> Assigned task
The line containing "-11.30 | 0.00 |" marks the end, so write out exactly every line from the top of the entries below through that one.

> Dataset
↓↓↓

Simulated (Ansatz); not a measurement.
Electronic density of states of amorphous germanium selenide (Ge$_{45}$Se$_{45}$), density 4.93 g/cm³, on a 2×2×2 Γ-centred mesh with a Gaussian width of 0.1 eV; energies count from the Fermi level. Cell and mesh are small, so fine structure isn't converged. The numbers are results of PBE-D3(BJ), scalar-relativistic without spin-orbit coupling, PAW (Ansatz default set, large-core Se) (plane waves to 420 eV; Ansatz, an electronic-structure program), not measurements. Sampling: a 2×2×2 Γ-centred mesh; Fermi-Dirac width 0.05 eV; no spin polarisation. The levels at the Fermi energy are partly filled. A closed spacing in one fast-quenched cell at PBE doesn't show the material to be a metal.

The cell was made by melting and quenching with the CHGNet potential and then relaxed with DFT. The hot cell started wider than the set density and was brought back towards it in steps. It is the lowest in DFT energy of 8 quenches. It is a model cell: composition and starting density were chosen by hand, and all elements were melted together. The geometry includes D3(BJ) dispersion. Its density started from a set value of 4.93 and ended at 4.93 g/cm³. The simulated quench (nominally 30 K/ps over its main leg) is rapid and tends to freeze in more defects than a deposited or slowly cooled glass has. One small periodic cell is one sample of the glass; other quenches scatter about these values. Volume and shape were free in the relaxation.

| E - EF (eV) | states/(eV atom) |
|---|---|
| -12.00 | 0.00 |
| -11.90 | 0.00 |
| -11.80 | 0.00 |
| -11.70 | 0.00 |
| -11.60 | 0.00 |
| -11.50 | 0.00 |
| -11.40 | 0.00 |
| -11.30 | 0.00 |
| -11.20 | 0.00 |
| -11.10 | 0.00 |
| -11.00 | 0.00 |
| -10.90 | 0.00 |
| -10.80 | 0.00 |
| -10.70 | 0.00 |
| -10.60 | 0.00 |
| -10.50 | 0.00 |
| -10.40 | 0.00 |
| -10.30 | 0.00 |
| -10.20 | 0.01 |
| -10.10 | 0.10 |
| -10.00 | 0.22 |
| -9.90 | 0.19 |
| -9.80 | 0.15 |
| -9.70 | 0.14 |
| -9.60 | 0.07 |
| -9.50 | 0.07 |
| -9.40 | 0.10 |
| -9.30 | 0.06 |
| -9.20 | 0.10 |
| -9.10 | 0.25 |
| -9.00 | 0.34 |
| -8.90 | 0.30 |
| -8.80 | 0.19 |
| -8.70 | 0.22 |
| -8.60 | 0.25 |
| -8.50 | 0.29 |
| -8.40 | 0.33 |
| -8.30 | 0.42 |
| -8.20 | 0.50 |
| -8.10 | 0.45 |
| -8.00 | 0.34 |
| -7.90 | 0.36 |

↑↑↑

> Task answer
Simulated (Ansatz); not a measurement.
Electronic density of states of amorphous germanium selenide (Ge$_{45}$Se$_{45}$), density 4.93 g/cm³, on a 2×2×2 Γ-centred mesh with a Gaussian width of 0.1 eV; energies count from the Fermi level. Cell and mesh are small, so fine structure isn't converged. The numbers are results of PBE-D3(BJ), scalar-relativistic without spin-orbit coupling, PAW (Ansatz default set, large-core Se) (plane waves to 420 eV; Ansatz, an electronic-structure program), not measurements. Sampling: a 2×2×2 Γ-centred mesh; Fermi-Dirac width 0.05 eV; no spin polarisation. The levels at the Fermi energy are partly filled. A closed spacing in one fast-quenched cell at PBE doesn't show the material to be a metal.

The cell was made by melting and quenching with the CHGNet potential and then relaxed with DFT. The hot cell started wider than the set density and was brought back towards it in steps. It is the lowest in DFT energy of 8 quenches. It is a model cell: composition and starting density were chosen by hand, and all elements were melted together. The geometry includes D3(BJ) dispersion. Its density started from a set value of 4.93 and ended at 4.93 g/cm³. The simulated quench (nominally 30 K/ps over its main leg) is rapid and tends to freeze in more defects than a deposited or slowly cooled glass has. One small periodic cell is one sample of the glass; other quenches scatter about these values. Volume and shape were free in the relaxation.

| E - EF (eV) | states/(eV atom) |
|---|---|
| -12.00 | 0.00 |
| -11.90 | 0.00 |
| -11.80 | 0.00 |
| -11.70 | 0.00 |
| -11.60 | 0.00 |
| -11.50 | 0.00 |
| -11.40 | 0.00 |
| -11.30 | 0.00 |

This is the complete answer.